TASK ITEM
Reproduce each line below without any alteration.

MATERIAL SUPPLIED
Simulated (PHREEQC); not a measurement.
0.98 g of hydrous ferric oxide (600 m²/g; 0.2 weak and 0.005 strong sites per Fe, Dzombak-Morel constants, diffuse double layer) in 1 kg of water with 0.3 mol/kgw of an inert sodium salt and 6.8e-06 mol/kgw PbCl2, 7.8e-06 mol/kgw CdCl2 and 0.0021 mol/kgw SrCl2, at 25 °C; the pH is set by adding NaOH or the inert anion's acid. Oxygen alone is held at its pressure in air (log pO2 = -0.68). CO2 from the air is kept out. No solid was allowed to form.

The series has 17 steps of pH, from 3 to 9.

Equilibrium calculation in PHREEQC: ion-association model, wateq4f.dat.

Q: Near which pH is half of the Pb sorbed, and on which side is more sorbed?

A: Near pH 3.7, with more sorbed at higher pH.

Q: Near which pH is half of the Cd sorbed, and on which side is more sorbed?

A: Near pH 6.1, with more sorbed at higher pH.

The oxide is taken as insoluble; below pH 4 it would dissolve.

EXERCISE ANSWER
Simulated (PHREEQC); not a measurement.
0.98 g of hydrous ferric oxide (600 m²/g; 0.2 weak and 0.005 strong sites per Fe, Dzombak-Morel constants, diffuse double layer) in 1 kg of water with 0.3 mol/kgw of an inert sodium salt and 6.8e-06 mol/kgw PbCl2, 7.8e-06 mol/kgw CdCl2 and 0.0021 mol/kgw SrCl2, at 25 °C; the pH is set by adding NaOH or the inert anion's acid. Oxygen alone is held at its pressure in air (log pO2 = -0.68). CO2 from the air is kept out. No solid was allowed to form.

The series has 17 steps of pH, from 3 to 9.

Equilibrium calculation in PHREEQC: ion-association model, wateq4f.dat.

Q: Near which pH is half of the Pb sorbed, and on which side is more sorbed?

A: Near pH 3.7, with more sorbed at higher pH.

Q: Near which pH is half of the Cd sorbed, and on which side is more sorbed?

A: Near pH 6.1, with more sorbed at higher pH.

The oxide is taken as insoluble; below pH 4 it would dissolve.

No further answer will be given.